··· Excerpted records

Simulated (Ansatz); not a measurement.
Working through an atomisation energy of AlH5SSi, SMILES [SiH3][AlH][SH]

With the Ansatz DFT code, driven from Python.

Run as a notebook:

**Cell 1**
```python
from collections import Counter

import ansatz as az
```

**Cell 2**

······

Each record above must be transcribed exactly, and none may be skipped.

▶ Response box
Simulated (Ansatz); not a measurement.
Working through an atomisation energy of AlH5SSi, SMILES [SiH3][AlH][SH]

With the Ansatz DFT code, driven from Python.

Run as a notebook:

**Cell 1**
```python
from collections import Counter

import ansatz as az
```

**Cell 2**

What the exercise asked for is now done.